• Record extracts:
+++++

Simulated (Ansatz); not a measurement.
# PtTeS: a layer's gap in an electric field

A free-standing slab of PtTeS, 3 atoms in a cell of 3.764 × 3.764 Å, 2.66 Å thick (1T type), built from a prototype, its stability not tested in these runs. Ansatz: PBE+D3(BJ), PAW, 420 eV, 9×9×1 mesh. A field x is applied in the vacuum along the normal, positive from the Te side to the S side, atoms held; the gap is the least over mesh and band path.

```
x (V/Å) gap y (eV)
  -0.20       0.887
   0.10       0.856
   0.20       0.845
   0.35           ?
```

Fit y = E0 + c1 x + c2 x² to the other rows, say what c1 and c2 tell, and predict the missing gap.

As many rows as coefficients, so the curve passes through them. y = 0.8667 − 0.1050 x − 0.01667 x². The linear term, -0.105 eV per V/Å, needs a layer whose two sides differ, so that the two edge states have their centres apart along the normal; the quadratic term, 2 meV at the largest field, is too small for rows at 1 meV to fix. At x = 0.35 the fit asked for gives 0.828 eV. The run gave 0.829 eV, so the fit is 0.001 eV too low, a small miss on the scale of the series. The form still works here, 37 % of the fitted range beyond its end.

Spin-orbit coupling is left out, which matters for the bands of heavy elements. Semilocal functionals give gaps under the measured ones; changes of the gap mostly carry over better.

+++++

• Requirement:
Your task is to retype the entries verbatim, starting with the line that holds "Fit y = E0 +" and stopping after the line that holds "As many rows".

• Written response:
Fit y = E0 + c1 x + c2 x² to the other rows, say what c1 and c2 tell, and predict the missing gap.

As many rows as coefficients, so the curve passes through them. y = 0.8667 − 0.1050 x − 0.01667 x². The linear term, -0.105 eV per V/Å, needs a layer whose two sides differ, so that the two edge states have their centres apart along the normal; the quadratic term, 2 meV at the largest field, is too small for rows at 1 meV to fix. At x = 0.35 the fit asked for gives 0.828 eV. The run gave 0.829 eV, so the fit is 0.001 eV too low, a small miss on the scale of the series. The form still works here, 37 % of the fitted range beyond its end.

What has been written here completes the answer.